Work item >>
Transcribe all the entries that follow, leaving nothing out.

===== Material shown
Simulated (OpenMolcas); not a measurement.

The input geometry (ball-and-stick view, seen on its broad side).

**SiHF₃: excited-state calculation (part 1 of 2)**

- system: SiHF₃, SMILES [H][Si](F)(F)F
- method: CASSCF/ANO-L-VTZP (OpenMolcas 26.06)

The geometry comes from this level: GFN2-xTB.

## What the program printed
==========

Your solution >>
Simulated (OpenMolcas); not a measurement.

The input geometry (ball-and-stick view, seen on its broad side).

**SiHF₃: excited-state calculation (part 1 of 2)**

- system: SiHF₃, SMILES [H][Si](F)(F)F
- method: CASSCF/ANO-L-VTZP (OpenMolcas 26.06)

The geometry comes from this level: GFN2-xTB.

## What the program printed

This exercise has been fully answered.